*** Opening of EXTRACTED INFORMATION ***

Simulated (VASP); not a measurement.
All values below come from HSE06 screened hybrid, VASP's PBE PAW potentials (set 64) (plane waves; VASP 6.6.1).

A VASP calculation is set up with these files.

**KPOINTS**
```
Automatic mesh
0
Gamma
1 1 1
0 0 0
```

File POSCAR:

*** Close of EXTRACTED INFORMATION ***

WORK TASK :: After reading the listing, write out every line of it exactly.

WRITTEN REPLY ::
Simulated (VASP); not a measurement.
All values below come from HSE06 screened hybrid, VASP's PBE PAW potentials (set 64) (plane waves; VASP 6.6.1).

A VASP calculation is set up with these files.

**KPOINTS**
```
Automatic mesh
0
Gamma
1 1 1
0 0 0
```

File POSCAR:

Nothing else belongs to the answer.